[Record extracts]
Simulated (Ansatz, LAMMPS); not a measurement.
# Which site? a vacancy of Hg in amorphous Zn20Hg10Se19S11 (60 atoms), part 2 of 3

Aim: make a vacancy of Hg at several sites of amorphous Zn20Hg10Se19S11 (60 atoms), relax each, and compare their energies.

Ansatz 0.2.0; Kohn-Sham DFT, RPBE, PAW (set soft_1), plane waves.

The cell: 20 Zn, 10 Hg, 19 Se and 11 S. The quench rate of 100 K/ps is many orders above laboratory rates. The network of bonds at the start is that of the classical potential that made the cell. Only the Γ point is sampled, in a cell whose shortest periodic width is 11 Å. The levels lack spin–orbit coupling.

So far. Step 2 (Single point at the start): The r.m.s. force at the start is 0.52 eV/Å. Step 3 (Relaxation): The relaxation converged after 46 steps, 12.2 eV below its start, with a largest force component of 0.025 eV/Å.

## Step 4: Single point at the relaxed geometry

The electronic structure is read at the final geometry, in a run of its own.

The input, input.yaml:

[Action item] Transcribe the material exactly, stopping after the "Ansatz 0.2.0; Kohn-Sham" line.

[Task response]
Simulated (Ansatz, LAMMPS); not a measurement.
# Which site? a vacancy of Hg in amorphous Zn20Hg10Se19S11 (60 atoms), part 2 of 3

Aim: make a vacancy of Hg at several sites of amorphous Zn20Hg10Se19S11 (60 atoms), relax each, and compare their energies.

Ansatz 0.2.0; Kohn-Sham DFT, RPBE, PAW (set soft_1), plane waves.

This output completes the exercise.